▸ DATA RECORDS:
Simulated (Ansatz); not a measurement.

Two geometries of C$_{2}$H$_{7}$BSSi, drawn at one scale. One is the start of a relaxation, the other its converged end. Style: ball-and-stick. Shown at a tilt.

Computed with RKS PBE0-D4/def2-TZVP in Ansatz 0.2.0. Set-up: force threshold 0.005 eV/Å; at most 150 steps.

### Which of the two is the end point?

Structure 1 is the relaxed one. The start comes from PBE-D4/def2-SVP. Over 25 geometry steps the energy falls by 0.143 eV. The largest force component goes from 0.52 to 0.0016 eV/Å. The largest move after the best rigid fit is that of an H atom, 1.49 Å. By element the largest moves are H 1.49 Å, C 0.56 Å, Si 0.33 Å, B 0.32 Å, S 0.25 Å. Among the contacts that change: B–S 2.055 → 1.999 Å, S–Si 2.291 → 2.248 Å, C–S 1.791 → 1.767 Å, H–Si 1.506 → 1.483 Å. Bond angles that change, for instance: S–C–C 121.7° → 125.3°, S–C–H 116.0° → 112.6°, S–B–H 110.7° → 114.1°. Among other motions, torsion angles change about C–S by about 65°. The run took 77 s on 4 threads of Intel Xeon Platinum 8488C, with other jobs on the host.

▸ REQUIRED ACTION: Output all of the data again. Match it exactly.

▸ RESPONSE BOX:
Simulated (Ansatz); not a measurement.

Two geometries of C$_{2}$H$_{7}$BSSi, drawn at one scale. One is the start of a relaxation, the other its converged end. Style: ball-and-stick. Shown at a tilt.

Computed with RKS PBE0-D4/def2-TZVP in Ansatz 0.2.0. Set-up: force threshold 0.005 eV/Å; at most 150 steps.

### Which of the two is the end point?

Structure 1 is the relaxed one. The start comes from PBE-D4/def2-SVP. Over 25 geometry steps the energy falls by 0.143 eV. The largest force component goes from 0.52 to 0.0016 eV/Å. The largest move after the best rigid fit is that of an H atom, 1.49 Å. By element the largest moves are H 1.49 Å, C 0.56 Å, Si 0.33 Å, B 0.32 Å, S 0.25 Å. Among the contacts that change: B–S 2.055 → 1.999 Å, S–Si 2.291 → 2.248 Å, C–S 1.791 → 1.767 Å, H–Si 1.506 → 1.483 Å. Bond angles that change, for instance: S–C–C 121.7° → 125.3°, S–C–H 116.0° → 112.6°, S–B–H 110.7° → 114.1°. Among other motions, torsion angles change about C–S by about 65°. The run took 77 s on 4 threads of Intel Xeon Platinum 8488C, with other jobs on the host.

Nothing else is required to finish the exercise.